(Assigned task) The answer should reproduce the listing below character for character.

(Data listing)
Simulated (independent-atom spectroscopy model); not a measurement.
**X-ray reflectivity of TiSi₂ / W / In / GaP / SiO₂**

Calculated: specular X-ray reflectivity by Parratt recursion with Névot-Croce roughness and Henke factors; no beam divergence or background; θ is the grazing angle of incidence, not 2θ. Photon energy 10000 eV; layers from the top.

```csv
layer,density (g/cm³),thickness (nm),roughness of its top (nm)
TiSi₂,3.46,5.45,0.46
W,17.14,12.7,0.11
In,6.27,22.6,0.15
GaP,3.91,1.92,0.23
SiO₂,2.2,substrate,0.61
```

(Response)
Simulated (independent-atom spectroscopy model); not a measurement.
**X-ray reflectivity of TiSi₂ / W / In / GaP / SiO₂**

Calculated: specular X-ray reflectivity by Parratt recursion with Névot-Croce roughness and Henke factors; no beam divergence or background; θ is the grazing angle of incidence, not 2θ. Photon energy 10000 eV; layers from the top.

```csv
layer,density (g/cm³),thickness (nm),roughness of its top (nm)
TiSi₂,3.46,5.45,0.46
W,17.14,12.7,0.11
In,6.27,22.6,0.15
GaP,3.91,1.92,0.23
SiO₂,2.2,substrate,0.61
```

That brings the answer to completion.